__Work task__: Below are entries. Reproduce exactly the lines between the line holding "The electronic bands at" and the line holding "1.08 | 1.76 |", inclusive, and only those.

--------------------------------------------------
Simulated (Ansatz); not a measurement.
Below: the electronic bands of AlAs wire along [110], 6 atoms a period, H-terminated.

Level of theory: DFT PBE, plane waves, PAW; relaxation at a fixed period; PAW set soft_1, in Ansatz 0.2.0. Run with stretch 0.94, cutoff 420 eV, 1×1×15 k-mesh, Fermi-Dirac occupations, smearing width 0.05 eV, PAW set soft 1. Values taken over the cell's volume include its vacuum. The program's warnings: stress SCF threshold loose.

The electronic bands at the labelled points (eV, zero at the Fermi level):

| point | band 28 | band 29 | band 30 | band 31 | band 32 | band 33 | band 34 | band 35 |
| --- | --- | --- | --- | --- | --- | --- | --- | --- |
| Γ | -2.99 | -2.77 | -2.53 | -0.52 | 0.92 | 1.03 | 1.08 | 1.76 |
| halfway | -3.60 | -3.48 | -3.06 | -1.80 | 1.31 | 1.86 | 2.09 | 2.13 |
--------------------------------------------------

__Response area__:
The electronic bands at the labelled points (eV, zero at the Fermi level):

| point | band 28 | band 29 | band 30 | band 31 | band 32 | band 33 | band 34 | band 35 |
| --- | --- | --- | --- | --- | --- | --- | --- | --- |
| Γ | -2.99 | -2.77 | -2.53 | -0.52 | 0.92 | 1.03 | 1.08 | 1.76 |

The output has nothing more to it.